DATASET ENTRIES:
※
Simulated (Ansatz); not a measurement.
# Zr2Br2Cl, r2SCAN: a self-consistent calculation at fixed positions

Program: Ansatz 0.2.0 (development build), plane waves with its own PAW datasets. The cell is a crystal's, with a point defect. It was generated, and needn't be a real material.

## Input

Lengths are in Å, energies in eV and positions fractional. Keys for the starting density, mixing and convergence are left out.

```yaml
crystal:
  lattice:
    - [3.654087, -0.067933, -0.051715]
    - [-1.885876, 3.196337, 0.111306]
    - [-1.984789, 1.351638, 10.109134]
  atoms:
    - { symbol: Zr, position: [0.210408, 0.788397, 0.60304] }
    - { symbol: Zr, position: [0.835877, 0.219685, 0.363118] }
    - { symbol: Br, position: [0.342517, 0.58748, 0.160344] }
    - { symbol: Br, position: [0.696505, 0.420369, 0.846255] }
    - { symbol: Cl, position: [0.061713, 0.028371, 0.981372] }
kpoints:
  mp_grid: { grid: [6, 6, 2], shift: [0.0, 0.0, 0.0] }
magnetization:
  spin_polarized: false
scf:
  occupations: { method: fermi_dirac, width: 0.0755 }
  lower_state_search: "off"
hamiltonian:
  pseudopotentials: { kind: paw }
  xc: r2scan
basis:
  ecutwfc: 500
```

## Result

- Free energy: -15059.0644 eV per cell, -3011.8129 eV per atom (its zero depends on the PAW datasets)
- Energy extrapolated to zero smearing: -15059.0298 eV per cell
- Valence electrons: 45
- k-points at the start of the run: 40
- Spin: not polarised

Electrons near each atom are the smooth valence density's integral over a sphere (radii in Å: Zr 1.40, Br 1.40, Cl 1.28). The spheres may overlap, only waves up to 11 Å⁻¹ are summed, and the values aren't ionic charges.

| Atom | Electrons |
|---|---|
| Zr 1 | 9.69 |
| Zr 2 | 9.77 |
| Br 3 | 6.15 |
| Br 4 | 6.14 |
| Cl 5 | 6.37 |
※

WORK INSTRUCTION: All that is wanted is the stretch of lines above from the one containing "- Free energy: -15059.0644" through the one containing "Br 4 | 6.14 |", duplicated exactly.

RESPONSE AREA:
- Free energy: -15059.0644 eV per cell, -3011.8129 eV per atom (its zero depends on the PAW datasets)
- Energy extrapolated to zero smearing: -15059.0298 eV per cell
- Valence electrons: 45
- k-points at the start of the run: 40
- Spin: not polarised

Electrons near each atom are the smooth valence density's integral over a sphere (radii in Å: Zr 1.40, Br 1.40, Cl 1.28). The spheres may overlap, only waves up to 11 Å⁻¹ are summed, and the values aren't ionic charges.

| Atom | Electrons |
|---|---|
| Zr 1 | 9.69 |
| Zr 2 | 9.77 |
| Br 3 | 6.15 |
| Br 4 | 6.14 |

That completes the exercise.